WORK INSTRUCTION. Every line in the listing below from the one with "The structure of" through the one with "The pressure is" is to be reproduced exactly, both ends included; leave out the rest.

SUPPLIED RECORDS.

● ● ● ● ●

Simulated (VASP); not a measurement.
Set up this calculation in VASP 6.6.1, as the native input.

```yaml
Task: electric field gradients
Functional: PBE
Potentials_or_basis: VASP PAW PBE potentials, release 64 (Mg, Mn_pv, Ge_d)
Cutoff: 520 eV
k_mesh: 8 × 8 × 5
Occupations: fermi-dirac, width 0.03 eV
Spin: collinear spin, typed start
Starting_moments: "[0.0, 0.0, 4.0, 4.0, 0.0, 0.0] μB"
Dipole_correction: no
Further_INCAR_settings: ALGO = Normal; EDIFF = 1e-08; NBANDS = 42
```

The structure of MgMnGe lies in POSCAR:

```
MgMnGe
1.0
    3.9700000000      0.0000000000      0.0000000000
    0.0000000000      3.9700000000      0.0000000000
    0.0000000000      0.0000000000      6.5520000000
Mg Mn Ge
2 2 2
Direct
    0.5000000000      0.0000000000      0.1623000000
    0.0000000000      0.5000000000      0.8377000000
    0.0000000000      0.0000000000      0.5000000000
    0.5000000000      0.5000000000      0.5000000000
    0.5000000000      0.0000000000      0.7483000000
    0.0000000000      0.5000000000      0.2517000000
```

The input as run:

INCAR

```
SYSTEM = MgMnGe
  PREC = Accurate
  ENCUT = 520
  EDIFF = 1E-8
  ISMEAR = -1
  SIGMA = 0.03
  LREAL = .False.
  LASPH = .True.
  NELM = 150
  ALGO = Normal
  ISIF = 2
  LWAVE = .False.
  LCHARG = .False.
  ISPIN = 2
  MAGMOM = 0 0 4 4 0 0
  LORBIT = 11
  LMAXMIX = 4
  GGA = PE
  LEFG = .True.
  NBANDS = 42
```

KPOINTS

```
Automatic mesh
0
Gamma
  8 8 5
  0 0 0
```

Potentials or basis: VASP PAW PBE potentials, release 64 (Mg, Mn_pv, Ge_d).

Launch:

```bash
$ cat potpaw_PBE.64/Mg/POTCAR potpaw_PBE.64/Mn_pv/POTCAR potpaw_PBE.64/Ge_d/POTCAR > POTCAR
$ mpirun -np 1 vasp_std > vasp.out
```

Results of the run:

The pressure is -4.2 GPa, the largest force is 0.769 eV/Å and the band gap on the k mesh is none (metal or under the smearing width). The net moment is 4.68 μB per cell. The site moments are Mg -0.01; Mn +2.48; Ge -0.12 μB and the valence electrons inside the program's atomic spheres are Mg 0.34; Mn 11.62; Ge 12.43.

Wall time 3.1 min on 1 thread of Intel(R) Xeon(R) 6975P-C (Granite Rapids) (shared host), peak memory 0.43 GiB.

● ● ● ● ●

EXERCISE RESPONSE.
The structure of MgMnGe lies in POSCAR:

```
MgMnGe
1.0
    3.9700000000      0.0000000000      0.0000000000
    0.0000000000      3.9700000000      0.0000000000
    0.0000000000      0.0000000000      6.5520000000
Mg Mn Ge
2 2 2
Direct
    0.5000000000      0.0000000000      0.1623000000
    0.0000000000      0.5000000000      0.8377000000
    0.0000000000      0.0000000000      0.5000000000
    0.5000000000      0.5000000000      0.5000000000
    0.5000000000      0.0000000000      0.7483000000
    0.0000000000      0.5000000000      0.2517000000
```

The input as run:

INCAR

```
SYSTEM = MgMnGe
  PREC = Accurate
  ENCUT = 520
  EDIFF = 1E-8
  ISMEAR = -1
  SIGMA = 0.03
  LREAL = .False.
  LASPH = .True.
  NELM = 150
  ALGO = Normal
  ISIF = 2
  LWAVE = .False.
  LCHARG = .False.
  ISPIN = 2
  MAGMOM = 0 0 4 4 0 0
  LORBIT = 11
  LMAXMIX = 4
  GGA = PE
  LEFG = .True.
  NBANDS = 42
```

KPOINTS

```
Automatic mesh
0
Gamma
  8 8 5
  0 0 0
```

Potentials or basis: VASP PAW PBE potentials, release 64 (Mg, Mn_pv, Ge_d).

Launch:

```bash
$ cat potpaw_PBE.64/Mg/POTCAR potpaw_PBE.64/Mn_pv/POTCAR potpaw_PBE.64/Ge_d/POTCAR > POTCAR
$ mpirun -np 1 vasp_std > vasp.out
```

Results of the run:

The pressure is -4.2 GPa, the largest force is 0.769 eV/Å and the band gap on the k mesh is none (metal or under the smearing width). The net moment is 4.68 μB per cell. The site moments are Mg -0.01; Mn +2.48; Ge -0.12 μB and the valence electrons inside the program's atomic spheres are Mg 0.34; Mn 11.62; Ge 12.43.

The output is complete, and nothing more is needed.